-- TASK ITEM --
Your output must match the records exactly, line for line.

-- INPUT DATA --
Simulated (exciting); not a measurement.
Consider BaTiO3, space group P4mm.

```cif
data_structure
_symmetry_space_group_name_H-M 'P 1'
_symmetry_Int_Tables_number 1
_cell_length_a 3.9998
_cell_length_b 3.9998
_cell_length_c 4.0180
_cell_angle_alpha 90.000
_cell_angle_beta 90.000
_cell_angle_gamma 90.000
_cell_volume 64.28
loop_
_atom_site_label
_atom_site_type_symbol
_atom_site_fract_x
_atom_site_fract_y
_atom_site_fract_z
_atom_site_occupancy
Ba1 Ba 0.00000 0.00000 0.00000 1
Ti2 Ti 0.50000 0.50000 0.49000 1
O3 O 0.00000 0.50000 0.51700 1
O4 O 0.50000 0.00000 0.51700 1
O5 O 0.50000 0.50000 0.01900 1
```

-- TASK RESPONSE --
Simulated (exciting); not a measurement.
Consider BaTiO3, space group P4mm.

```cif
data_structure
_symmetry_space_group_name_H-M 'P 1'
_symmetry_Int_Tables_number 1
_cell_length_a 3.9998
_cell_length_b 3.9998
_cell_length_c 4.0180
_cell_angle_alpha 90.000
_cell_angle_beta 90.000
_cell_angle_gamma 90.000
_cell_volume 64.28
loop_
_atom_site_label
_atom_site_type_symbol
_atom_site_fract_x
_atom_site_fract_y
_atom_site_fract_z
_atom_site_occupancy
Ba1 Ba 0.00000 0.00000 0.00000 1
Ti2 Ti 0.50000 0.50000 0.49000 1
O3 O 0.00000 0.50000 0.51700 1
O4 O 0.50000 0.00000 0.51700 1
O5 O 0.50000 0.50000 0.01900 1
```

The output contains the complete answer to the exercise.